────────
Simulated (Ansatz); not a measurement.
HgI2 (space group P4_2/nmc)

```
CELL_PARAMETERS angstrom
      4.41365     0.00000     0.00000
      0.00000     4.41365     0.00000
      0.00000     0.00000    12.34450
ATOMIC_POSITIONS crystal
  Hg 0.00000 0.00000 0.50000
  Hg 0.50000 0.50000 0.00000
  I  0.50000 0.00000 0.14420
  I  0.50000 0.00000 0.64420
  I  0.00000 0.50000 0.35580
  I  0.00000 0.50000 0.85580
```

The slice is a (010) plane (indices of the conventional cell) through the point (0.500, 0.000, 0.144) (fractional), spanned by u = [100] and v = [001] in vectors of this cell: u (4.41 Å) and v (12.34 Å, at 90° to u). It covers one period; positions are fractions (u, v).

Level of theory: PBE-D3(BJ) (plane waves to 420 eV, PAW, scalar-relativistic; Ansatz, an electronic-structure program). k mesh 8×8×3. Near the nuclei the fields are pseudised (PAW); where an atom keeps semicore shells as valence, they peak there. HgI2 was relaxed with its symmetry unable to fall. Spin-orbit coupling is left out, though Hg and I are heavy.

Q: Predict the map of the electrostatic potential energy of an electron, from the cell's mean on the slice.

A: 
────────

Activity: The whole set of records needs to be written out exactly.

Task output:
Simulated (Ansatz); not a measurement.
HgI2 (space group P4_2/nmc)

```
CELL_PARAMETERS angstrom
      4.41365     0.00000     0.00000
      0.00000     4.41365     0.00000
      0.00000     0.00000    12.34450
ATOMIC_POSITIONS crystal
  Hg 0.00000 0.00000 0.50000
  Hg 0.50000 0.50000 0.00000
  I  0.50000 0.00000 0.14420
  I  0.50000 0.00000 0.64420
  I  0.00000 0.50000 0.35580
  I  0.00000 0.50000 0.85580
```

The slice is a (010) plane (indices of the conventional cell) through the point (0.500, 0.000, 0.144) (fractional), spanned by u = [100] and v = [001] in vectors of this cell: u (4.41 Å) and v (12.34 Å, at 90° to u). It covers one period; positions are fractions (u, v).

Level of theory: PBE-D3(BJ) (plane waves to 420 eV, PAW, scalar-relativistic; Ansatz, an electronic-structure program). k mesh 8×8×3. Near the nuclei the fields are pseudised (PAW); where an atom keeps semicore shells as valence, they peak there. HgI2 was relaxed with its symmetry unable to fall. Spin-orbit coupling is left out, though Hg and I are heavy.

Q: Predict the map of the electrostatic potential energy of an electron, from the cell's mean on the slice.

A: 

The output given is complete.